============

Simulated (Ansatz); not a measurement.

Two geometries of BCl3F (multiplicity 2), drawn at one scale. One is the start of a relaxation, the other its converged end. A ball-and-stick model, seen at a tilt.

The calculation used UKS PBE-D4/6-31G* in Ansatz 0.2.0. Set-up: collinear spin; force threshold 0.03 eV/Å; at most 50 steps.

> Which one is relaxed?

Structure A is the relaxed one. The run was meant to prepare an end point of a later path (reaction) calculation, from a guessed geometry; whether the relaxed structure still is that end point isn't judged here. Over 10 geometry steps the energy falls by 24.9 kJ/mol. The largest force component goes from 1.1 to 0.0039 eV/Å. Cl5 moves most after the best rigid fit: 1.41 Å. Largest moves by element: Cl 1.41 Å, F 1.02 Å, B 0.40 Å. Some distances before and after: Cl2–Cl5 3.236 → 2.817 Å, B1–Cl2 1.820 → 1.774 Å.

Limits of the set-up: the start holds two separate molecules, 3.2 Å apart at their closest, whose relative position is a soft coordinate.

============

## Action item:
Please reproduce the entire listing. Keep it identical.

## Your response:
Simulated (Ansatz); not a measurement.

Two geometries of BCl3F (multiplicity 2), drawn at one scale. One is the start of a relaxation, the other its converged end. A ball-and-stick model, seen at a tilt.

The calculation used UKS PBE-D4/6-31G* in Ansatz 0.2.0. Set-up: collinear spin; force threshold 0.03 eV/Å; at most 50 steps.

> Which one is relaxed?

Structure A is the relaxed one. The run was meant to prepare an end point of a later path (reaction) calculation, from a guessed geometry; whether the relaxed structure still is that end point isn't judged here. Over 10 geometry steps the energy falls by 24.9 kJ/mol. The largest force component goes from 1.1 to 0.0039 eV/Å. Cl5 moves most after the best rigid fit: 1.41 Å. Largest moves by element: Cl 1.41 Å, F 1.02 Å, B 0.40 Å. Some distances before and after: Cl2–Cl5 3.236 → 2.817 Å, B1–Cl2 1.820 → 1.774 Å.

Limits of the set-up: the start holds two separate molecules, 3.2 Å apart at their closest, whose relative position is a soft coordinate.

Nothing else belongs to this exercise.